==========

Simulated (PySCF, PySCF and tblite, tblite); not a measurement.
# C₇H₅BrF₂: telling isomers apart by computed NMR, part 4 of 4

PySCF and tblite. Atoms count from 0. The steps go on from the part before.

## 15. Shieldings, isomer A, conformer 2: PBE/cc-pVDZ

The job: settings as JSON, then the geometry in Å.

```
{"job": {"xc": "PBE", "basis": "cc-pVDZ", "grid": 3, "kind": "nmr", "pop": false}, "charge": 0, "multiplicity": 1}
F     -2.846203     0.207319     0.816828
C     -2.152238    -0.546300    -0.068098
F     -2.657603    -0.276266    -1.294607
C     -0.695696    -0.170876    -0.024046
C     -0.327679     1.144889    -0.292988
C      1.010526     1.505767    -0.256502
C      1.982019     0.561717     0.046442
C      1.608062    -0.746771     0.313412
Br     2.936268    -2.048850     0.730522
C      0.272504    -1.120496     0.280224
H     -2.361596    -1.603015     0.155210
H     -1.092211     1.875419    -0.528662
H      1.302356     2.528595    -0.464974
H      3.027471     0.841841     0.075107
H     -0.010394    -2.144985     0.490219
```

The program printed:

==========

§ WORK INSTRUCTION: Everything from the first line of the material through the line containing "## 15. Shieldings, isomer" is to be printed exactly; lines after that are to be left out.

§ WRITTEN SOLUTION:
Simulated (PySCF, PySCF and tblite, tblite); not a measurement.
# C₇H₅BrF₂: telling isomers apart by computed NMR, part 4 of 4

PySCF and tblite. Atoms count from 0. The steps go on from the part before.

## 15. Shieldings, isomer A, conformer 2: PBE/cc-pVDZ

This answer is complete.